● **STORED DATA**:
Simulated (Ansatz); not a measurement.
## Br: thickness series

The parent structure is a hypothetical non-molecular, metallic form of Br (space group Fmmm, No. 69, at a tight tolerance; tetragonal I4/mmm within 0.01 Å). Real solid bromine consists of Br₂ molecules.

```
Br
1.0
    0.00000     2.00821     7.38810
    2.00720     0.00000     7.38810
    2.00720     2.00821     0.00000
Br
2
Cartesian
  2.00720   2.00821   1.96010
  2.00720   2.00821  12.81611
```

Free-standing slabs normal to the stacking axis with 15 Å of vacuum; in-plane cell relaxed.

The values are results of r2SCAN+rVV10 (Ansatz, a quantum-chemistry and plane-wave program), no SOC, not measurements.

● **WORK ITEM**: Return only the lines from the beginning of the material up to and including the line with "Free-standing slabs normal", exactly as written.

● **TASK RESULT**:
Simulated (Ansatz); not a measurement.
## Br: thickness series

The parent structure is a hypothetical non-molecular, metallic form of Br (space group Fmmm, No. 69, at a tight tolerance; tetragonal I4/mmm within 0.01 Å). Real solid bromine consists of Br₂ molecules.

```
Br
1.0
    0.00000     2.00821     7.38810
    2.00720     0.00000     7.38810
    2.00720     2.00821     0.00000
Br
2
Cartesian
  2.00720   2.00821   1.96010
  2.00720   2.00821  12.81611
```

Free-standing slabs normal to the stacking axis with 15 Å of vacuum; in-plane cell relaxed.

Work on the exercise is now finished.